Brief:
Quote only the lines from the top of the listing below down to and including the line with "intrinsic Fermi level.".

--

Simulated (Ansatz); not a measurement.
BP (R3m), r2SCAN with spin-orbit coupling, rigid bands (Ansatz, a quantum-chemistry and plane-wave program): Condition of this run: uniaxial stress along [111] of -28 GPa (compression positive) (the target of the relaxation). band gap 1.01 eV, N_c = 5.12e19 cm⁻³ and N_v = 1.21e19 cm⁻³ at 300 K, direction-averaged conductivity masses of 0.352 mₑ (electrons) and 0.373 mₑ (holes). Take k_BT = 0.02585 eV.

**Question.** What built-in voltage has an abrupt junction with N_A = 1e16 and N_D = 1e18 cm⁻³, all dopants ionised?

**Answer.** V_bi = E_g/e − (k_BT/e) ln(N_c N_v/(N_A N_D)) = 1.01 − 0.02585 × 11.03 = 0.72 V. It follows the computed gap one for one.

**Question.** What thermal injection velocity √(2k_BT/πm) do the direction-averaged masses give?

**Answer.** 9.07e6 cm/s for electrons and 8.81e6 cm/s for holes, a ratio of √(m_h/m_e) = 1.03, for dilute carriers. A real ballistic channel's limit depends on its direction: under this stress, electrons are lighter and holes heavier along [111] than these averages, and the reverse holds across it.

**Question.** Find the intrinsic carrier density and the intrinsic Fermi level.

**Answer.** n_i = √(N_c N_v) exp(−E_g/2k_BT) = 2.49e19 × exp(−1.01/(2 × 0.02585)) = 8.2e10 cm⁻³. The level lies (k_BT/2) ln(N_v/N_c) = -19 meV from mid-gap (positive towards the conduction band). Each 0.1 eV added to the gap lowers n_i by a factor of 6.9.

--

Answer box:
Simulated (Ansatz); not a measurement.
BP (R3m), r2SCAN with spin-orbit coupling, rigid bands (Ansatz, a quantum-chemistry and plane-wave program): Condition of this run: uniaxial stress along [111] of -28 GPa (compression positive) (the target of the relaxation). band gap 1.01 eV, N_c = 5.12e19 cm⁻³ and N_v = 1.21e19 cm⁻³ at 300 K, direction-averaged conductivity masses of 0.352 mₑ (electrons) and 0.373 mₑ (holes). Take k_BT = 0.02585 eV.

**Question.** What built-in voltage has an abrupt junction with N_A = 1e16 and N_D = 1e18 cm⁻³, all dopants ionised?

**Answer.** V_bi = E_g/e − (k_BT/e) ln(N_c N_v/(N_A N_D)) = 1.01 − 0.02585 × 11.03 = 0.72 V. It follows the computed gap one for one.

**Question.** What thermal injection velocity √(2k_BT/πm) do the direction-averaged masses give?

**Answer.** 9.07e6 cm/s for electrons and 8.81e6 cm/s for holes, a ratio of √(m_h/m_e) = 1.03, for dilute carriers. A real ballistic channel's limit depends on its direction: under this stress, electrons are lighter and holes heavier along [111] than these averages, and the reverse holds across it.

**Question.** Find the intrinsic carrier density and the intrinsic Fermi level.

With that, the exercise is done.